• • • • •

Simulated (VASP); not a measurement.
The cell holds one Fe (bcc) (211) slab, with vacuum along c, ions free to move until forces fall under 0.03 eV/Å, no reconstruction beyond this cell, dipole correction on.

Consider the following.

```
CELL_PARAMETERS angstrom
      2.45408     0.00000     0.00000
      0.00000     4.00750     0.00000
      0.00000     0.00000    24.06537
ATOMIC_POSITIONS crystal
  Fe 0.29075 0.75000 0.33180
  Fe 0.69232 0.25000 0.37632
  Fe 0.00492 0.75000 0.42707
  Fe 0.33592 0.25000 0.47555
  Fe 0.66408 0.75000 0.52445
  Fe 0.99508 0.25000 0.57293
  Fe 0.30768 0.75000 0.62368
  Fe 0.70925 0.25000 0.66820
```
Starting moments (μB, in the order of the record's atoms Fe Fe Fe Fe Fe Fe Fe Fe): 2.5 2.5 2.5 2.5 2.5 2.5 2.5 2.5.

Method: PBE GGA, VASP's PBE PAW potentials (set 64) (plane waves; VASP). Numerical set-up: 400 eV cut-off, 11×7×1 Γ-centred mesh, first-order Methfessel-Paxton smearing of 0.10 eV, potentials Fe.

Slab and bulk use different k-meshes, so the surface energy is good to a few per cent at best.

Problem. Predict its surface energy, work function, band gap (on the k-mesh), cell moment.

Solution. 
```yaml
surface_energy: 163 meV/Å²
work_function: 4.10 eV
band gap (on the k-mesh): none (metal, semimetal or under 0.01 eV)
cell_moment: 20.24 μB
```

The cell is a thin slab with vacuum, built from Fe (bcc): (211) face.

• • • • •

#### WORK ORDER
Emit an exact copy of the lines spanning the start of the records to the line containing "Slab and bulk", inclusive, and no other output.

#### RESPONSE AREA
Simulated (VASP); not a measurement.
The cell holds one Fe (bcc) (211) slab, with vacuum along c, ions free to move until forces fall under 0.03 eV/Å, no reconstruction beyond this cell, dipole correction on.

Consider the following.

```
CELL_PARAMETERS angstrom
      2.45408     0.00000     0.00000
      0.00000     4.00750     0.00000
      0.00000     0.00000    24.06537
ATOMIC_POSITIONS crystal
  Fe 0.29075 0.75000 0.33180
  Fe 0.69232 0.25000 0.37632
  Fe 0.00492 0.75000 0.42707
  Fe 0.33592 0.25000 0.47555
  Fe 0.66408 0.75000 0.52445
  Fe 0.99508 0.25000 0.57293
  Fe 0.30768 0.75000 0.62368
  Fe 0.70925 0.25000 0.66820
```
Starting moments (μB, in the order of the record's atoms Fe Fe Fe Fe Fe Fe Fe Fe): 2.5 2.5 2.5 2.5 2.5 2.5 2.5 2.5.

Method: PBE GGA, VASP's PBE PAW potentials (set 64) (plane waves; VASP). Numerical set-up: 400 eV cut-off, 11×7×1 Γ-centred mesh, first-order Methfessel-Paxton smearing of 0.10 eV, potentials Fe.

Slab and bulk use different k-meshes, so the surface energy is good to a few per cent at best.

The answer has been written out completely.